Assigned task: Starting with the first line and ending with the line that holds "How strongly do", repeat the material exactly.

-- Material shown follows --
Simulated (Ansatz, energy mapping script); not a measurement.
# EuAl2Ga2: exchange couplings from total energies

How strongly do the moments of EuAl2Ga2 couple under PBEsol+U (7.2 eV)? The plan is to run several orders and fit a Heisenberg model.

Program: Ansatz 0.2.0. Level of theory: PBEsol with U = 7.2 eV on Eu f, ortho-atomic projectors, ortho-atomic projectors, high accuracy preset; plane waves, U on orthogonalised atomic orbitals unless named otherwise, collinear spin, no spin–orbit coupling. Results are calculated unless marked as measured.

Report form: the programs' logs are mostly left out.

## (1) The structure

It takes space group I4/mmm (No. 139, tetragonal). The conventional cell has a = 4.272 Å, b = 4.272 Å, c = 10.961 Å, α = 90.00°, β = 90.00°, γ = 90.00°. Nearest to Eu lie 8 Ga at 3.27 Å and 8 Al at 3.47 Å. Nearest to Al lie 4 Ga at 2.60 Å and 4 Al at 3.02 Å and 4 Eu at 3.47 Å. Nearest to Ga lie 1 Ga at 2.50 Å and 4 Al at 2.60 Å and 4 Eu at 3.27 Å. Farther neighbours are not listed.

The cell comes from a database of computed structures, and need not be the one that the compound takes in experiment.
-- Material shown concluded --

Reply:
Simulated (Ansatz, energy mapping script); not a measurement.
# EuAl2Ga2: exchange couplings from total energies

How strongly do the moments of EuAl2Ga2 couple under PBEsol+U (7.2 eV)? The plan is to run several orders and fit a Heisenberg model.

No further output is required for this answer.